--------

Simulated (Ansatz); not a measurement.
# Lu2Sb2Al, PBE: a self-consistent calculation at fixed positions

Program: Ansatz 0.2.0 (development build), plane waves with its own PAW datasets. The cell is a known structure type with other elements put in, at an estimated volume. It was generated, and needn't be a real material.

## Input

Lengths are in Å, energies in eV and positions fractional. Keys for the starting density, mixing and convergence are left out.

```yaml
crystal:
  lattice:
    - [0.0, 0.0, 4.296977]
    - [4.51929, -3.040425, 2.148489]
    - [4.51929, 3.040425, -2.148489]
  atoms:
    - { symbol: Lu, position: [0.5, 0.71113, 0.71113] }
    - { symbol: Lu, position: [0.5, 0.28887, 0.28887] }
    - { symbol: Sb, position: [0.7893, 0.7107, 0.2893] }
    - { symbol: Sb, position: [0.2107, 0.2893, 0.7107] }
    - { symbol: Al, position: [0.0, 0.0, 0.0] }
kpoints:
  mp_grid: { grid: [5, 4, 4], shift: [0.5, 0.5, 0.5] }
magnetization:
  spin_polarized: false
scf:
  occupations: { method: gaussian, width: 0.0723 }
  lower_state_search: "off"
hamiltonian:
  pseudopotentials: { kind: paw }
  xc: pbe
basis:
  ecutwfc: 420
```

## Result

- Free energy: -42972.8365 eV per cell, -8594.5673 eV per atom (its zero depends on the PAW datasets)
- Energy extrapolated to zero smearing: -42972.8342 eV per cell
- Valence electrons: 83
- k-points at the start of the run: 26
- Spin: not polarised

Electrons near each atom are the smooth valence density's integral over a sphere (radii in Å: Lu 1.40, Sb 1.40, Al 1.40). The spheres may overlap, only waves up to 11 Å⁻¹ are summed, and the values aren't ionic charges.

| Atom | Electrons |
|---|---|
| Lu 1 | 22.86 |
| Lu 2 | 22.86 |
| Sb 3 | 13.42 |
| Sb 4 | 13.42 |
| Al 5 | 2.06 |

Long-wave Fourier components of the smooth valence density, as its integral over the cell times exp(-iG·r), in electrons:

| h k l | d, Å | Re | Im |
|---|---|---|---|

--------

Once you find the line with "2 | 22.86 |" in the entries above, output it and each line after it up to and including the line with "Å | Re | Im |", and nothing else.

- PROBLEM SOLUTION -
| Lu 2 | 22.86 |
| Sb 3 | 13.42 |
| Sb 4 | 13.42 |
| Al 5 | 2.06 |

Long-wave Fourier components of the smooth valence density, as its integral over the cell times exp(-iG·r), in electrons:

| h k l | d, Å | Re | Im |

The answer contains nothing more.